════
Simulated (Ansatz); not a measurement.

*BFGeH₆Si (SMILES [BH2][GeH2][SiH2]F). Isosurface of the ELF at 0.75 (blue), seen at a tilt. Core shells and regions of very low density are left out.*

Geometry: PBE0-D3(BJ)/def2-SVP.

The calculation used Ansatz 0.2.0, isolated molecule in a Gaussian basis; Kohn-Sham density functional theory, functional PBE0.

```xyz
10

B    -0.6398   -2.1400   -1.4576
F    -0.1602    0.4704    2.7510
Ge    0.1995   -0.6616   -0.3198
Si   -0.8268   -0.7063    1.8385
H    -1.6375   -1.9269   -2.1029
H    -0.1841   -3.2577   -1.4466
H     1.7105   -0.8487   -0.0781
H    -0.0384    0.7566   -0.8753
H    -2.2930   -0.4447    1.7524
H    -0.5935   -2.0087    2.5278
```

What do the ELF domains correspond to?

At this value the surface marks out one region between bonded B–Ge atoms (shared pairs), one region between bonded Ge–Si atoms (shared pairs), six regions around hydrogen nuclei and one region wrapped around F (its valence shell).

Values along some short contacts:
════

Work order →
Retype exactly the span of lines from the one with "are left out.*" through the one with "At this value"; include both ends and omit the rest of the material.

Worked solution →
*BFGeH₆Si (SMILES [BH2][GeH2][SiH2]F). Isosurface of the ELF at 0.75 (blue), seen at a tilt. Core shells and regions of very low density are left out.*

Geometry: PBE0-D3(BJ)/def2-SVP.

The calculation used Ansatz 0.2.0, isolated molecule in a Gaussian basis; Kohn-Sham density functional theory, functional PBE0.

```xyz
10

B    -0.6398   -2.1400   -1.4576
F    -0.1602    0.4704    2.7510
Ge    0.1995   -0.6616   -0.3198
Si   -0.8268   -0.7063    1.8385
H    -1.6375   -1.9269   -2.1029
H    -0.1841   -3.2577   -1.4466
H     1.7105   -0.8487   -0.0781
H    -0.0384    0.7566   -0.8753
H    -2.2930   -0.4447    1.7524
H    -0.5935   -2.0087    2.5278
```

What do the ELF domains correspond to?

At this value the surface marks out one region between bonded B–Ge atoms (shared pairs), one region between bonded Ge–Si atoms (shared pairs), six regions around hydrogen nuclei and one region wrapped around F (its valence shell).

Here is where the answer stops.